EXERCISE DATA:
↓
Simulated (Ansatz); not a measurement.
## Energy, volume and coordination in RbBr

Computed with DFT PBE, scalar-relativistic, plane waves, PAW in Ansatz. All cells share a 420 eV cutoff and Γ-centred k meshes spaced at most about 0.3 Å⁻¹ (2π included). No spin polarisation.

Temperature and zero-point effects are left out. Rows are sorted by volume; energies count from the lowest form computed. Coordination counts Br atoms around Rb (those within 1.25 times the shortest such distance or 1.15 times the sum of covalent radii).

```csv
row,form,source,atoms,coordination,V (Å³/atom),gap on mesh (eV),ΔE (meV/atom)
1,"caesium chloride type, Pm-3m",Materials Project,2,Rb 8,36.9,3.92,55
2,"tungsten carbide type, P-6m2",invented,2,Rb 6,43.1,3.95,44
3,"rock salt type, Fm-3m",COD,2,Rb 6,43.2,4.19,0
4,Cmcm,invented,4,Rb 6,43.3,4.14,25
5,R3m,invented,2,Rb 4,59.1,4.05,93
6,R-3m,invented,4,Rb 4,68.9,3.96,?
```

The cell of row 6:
↑

WORK REQUEST: Set the data down again in full, exactly as given.

TASK ANSWER:
Simulated (Ansatz); not a measurement.
## Energy, volume and coordination in RbBr

Computed with DFT PBE, scalar-relativistic, plane waves, PAW in Ansatz. All cells share a 420 eV cutoff and Γ-centred k meshes spaced at most about 0.3 Å⁻¹ (2π included). No spin polarisation.

Temperature and zero-point effects are left out. Rows are sorted by volume; energies count from the lowest form computed. Coordination counts Br atoms around Rb (those within 1.25 times the shortest such distance or 1.15 times the sum of covalent radii).

```csv
row,form,source,atoms,coordination,V (Å³/atom),gap on mesh (eV),ΔE (meV/atom)
1,"caesium chloride type, Pm-3m",Materials Project,2,Rb 8,36.9,3.92,55
2,"tungsten carbide type, P-6m2",invented,2,Rb 6,43.1,3.95,44
3,"rock salt type, Fm-3m",COD,2,Rb 6,43.2,4.19,0
4,Cmcm,invented,4,Rb 6,43.3,4.14,25
5,R3m,invented,2,Rb 4,59.1,4.05,93
6,R-3m,invented,4,Rb 4,68.9,3.96,?
```

The cell of row 6:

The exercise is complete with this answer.